▸ **Data supplied**
*** Begin section ***
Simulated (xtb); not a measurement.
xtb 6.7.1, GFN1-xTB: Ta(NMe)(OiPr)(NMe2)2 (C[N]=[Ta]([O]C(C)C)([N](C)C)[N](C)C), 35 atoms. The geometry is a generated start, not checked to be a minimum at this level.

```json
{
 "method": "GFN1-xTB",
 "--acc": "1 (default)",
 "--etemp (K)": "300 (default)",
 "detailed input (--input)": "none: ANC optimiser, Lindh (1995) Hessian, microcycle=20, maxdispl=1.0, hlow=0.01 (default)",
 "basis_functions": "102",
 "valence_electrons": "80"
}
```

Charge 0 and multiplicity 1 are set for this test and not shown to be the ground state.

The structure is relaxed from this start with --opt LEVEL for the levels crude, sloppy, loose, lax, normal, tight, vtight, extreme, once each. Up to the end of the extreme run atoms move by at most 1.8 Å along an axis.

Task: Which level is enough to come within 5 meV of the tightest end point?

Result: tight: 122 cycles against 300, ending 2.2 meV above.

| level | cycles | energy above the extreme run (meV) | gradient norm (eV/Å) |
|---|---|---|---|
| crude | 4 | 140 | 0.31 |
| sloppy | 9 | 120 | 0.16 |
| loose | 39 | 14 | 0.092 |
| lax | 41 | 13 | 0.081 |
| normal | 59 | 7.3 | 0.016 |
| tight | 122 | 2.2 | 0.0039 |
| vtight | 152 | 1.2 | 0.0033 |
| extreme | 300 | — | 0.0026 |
*** End section ***

▸ **Required action**
Taking the line with "7.3 | 0.016 |" as the first and the line with "1.2 | 0.0033 |" as the last, retype that stretch of the data above exactly, with no other lines.

▸ **Answer box**
| normal | 59 | 7.3 | 0.016 |
| tight | 122 | 2.2 | 0.0039 |
| vtight | 152 | 1.2 | 0.0033 |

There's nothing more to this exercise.